- [DATASET]
····················

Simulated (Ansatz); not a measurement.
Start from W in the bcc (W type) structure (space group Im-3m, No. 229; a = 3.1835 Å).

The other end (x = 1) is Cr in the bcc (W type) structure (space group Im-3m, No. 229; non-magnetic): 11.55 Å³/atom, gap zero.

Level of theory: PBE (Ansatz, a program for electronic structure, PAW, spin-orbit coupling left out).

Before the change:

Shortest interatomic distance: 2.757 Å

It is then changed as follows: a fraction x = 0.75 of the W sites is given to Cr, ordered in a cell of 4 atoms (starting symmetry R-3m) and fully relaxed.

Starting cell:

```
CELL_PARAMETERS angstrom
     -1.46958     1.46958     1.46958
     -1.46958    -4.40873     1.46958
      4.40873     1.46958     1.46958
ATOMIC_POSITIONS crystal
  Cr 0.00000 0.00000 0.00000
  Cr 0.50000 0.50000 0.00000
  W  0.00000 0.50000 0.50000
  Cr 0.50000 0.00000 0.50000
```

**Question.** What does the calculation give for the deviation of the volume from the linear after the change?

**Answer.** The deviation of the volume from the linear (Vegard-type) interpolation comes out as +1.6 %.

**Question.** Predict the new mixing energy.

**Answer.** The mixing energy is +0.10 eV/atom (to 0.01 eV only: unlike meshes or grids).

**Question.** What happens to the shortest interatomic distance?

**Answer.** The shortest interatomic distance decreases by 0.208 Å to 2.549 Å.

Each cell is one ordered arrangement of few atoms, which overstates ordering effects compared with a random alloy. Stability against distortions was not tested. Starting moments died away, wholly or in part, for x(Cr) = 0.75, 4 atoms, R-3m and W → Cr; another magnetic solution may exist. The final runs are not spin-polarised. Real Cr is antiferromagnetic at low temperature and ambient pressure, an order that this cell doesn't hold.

····················

- [BRIEF]
Return, line for line and unchanged, the data from its first line through the line containing "The other end".

- [RESULT]
Simulated (Ansatz); not a measurement.
Start from W in the bcc (W type) structure (space group Im-3m, No. 229; a = 3.1835 Å).

The other end (x = 1) is Cr in the bcc (W type) structure (space group Im-3m, No. 229; non-magnetic): 11.55 Å³/atom, gap zero.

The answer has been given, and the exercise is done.